> Work instruction
From the first line through the one containing "- Functional: PBEsol", restate the listing word for word, and give no other lines.

--- Extracted material Enclosed Below ---
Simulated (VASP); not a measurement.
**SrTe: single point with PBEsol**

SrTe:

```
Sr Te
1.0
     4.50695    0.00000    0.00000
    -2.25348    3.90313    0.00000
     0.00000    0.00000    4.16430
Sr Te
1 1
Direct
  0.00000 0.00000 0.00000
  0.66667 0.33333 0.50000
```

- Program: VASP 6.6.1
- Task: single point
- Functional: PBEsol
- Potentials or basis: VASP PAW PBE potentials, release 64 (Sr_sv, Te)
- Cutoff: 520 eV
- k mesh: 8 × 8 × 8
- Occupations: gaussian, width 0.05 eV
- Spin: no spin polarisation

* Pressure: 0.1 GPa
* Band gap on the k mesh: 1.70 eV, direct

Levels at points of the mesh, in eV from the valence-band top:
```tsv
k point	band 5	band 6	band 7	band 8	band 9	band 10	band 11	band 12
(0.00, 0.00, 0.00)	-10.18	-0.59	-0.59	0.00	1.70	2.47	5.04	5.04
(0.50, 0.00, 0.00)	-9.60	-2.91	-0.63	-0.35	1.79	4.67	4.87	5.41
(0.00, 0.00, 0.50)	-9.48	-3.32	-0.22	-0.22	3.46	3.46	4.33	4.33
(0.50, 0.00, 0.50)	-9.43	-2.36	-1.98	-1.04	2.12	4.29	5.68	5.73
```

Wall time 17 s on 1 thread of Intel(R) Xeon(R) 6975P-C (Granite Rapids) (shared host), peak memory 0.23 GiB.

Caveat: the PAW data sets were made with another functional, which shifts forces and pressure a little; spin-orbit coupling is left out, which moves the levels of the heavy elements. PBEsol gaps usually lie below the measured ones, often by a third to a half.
--- End of Enclosed Extracted material ---

> Written answer
Simulated (VASP); not a measurement.
**SrTe: single point with PBEsol**

SrTe:

```
Sr Te
1.0
     4.50695    0.00000    0.00000
    -2.25348    3.90313    0.00000
     0.00000    0.00000    4.16430
Sr Te
1 1
Direct
  0.00000 0.00000 0.00000
  0.66667 0.33333 0.50000
```

- Program: VASP 6.6.1
- Task: single point
- Functional: PBEsol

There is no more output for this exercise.